* REQUIREMENT:
In the material below, the lines from the one containing "10 | 11.60 |" through the one containing "-12.0 | 0.79 |" are to be given again exactly, ends included, and no others.

* DATA FOR ANALYSIS:
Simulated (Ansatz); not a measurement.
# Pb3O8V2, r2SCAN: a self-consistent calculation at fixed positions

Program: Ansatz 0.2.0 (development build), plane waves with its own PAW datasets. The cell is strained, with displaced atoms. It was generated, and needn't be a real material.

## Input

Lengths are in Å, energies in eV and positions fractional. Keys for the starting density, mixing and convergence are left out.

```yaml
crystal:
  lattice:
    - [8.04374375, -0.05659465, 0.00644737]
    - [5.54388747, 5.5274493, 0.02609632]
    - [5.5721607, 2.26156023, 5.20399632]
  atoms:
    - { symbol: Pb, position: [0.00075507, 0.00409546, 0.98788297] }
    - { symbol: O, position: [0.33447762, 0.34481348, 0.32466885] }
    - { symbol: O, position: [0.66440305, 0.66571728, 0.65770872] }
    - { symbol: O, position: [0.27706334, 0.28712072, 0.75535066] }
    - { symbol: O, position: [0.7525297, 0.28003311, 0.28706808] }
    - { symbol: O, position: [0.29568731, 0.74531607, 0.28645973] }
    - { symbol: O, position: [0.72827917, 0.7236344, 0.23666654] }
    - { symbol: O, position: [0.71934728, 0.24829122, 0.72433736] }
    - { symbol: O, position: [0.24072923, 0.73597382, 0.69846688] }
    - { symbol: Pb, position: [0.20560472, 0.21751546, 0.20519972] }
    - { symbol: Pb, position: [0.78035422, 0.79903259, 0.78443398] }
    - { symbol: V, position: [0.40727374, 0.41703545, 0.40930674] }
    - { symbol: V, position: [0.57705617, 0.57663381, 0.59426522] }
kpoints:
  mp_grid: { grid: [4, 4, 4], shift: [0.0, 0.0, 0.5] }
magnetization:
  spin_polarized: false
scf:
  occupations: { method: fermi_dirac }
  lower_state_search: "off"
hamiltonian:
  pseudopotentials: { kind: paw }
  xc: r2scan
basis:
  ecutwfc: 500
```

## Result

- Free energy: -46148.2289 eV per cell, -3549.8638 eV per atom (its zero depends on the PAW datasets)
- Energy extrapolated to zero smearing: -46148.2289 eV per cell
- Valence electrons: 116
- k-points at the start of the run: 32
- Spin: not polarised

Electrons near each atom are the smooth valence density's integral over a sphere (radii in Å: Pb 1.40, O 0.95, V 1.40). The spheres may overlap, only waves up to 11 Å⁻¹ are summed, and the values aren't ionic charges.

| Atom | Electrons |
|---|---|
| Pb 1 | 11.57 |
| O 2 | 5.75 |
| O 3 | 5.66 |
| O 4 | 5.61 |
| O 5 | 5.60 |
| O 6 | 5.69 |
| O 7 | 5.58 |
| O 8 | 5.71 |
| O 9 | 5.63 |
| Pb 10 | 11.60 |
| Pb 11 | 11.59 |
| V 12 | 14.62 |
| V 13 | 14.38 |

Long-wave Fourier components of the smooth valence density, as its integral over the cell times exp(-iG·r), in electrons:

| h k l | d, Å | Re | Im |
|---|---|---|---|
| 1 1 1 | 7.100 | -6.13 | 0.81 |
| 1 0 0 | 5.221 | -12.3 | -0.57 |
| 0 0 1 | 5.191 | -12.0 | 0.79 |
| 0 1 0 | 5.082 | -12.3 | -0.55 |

* EXERCISE RESPONSE:
| Pb 10 | 11.60 |
| Pb 11 | 11.59 |
| V 12 | 14.62 |
| V 13 | 14.38 |

Long-wave Fourier components of the smooth valence density, as its integral over the cell times exp(-iG·r), in electrons:

| h k l | d, Å | Re | Im |
|---|---|---|---|
| 1 1 1 | 7.100 | -6.13 | 0.81 |
| 1 0 0 | 5.221 | -12.3 | -0.57 |
| 0 0 1 | 5.191 | -12.0 | 0.79 |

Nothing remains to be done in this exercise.